◇ ◇ ◇ ◇ ◇ ◇ ◇

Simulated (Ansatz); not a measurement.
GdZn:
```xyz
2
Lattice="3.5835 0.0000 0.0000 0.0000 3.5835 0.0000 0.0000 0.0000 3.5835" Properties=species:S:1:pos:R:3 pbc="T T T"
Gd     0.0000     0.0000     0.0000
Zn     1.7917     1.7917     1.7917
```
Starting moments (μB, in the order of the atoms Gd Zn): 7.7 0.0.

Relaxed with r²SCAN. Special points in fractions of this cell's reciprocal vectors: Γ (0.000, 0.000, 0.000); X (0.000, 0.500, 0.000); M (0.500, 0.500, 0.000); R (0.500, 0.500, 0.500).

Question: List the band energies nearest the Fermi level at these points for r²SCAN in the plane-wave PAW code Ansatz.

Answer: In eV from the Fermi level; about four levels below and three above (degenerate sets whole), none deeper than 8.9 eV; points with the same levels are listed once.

◇ ◇ ◇ ◇ ◇ ◇ ◇

• Work item
The output should be exactly the lines above from the line containing "Relaxed with r²SCAN." to the line containing "Question: List the", inclusive, with no other lines.

• Answer area
Relaxed with r²SCAN. Special points in fractions of this cell's reciprocal vectors: Γ (0.000, 0.000, 0.000); X (0.000, 0.500, 0.000); M (0.500, 0.500, 0.000); R (0.500, 0.500, 0.500).

Question: List the band energies nearest the Fermi level at these points for r²SCAN in the plane-wave PAW code Ansatz.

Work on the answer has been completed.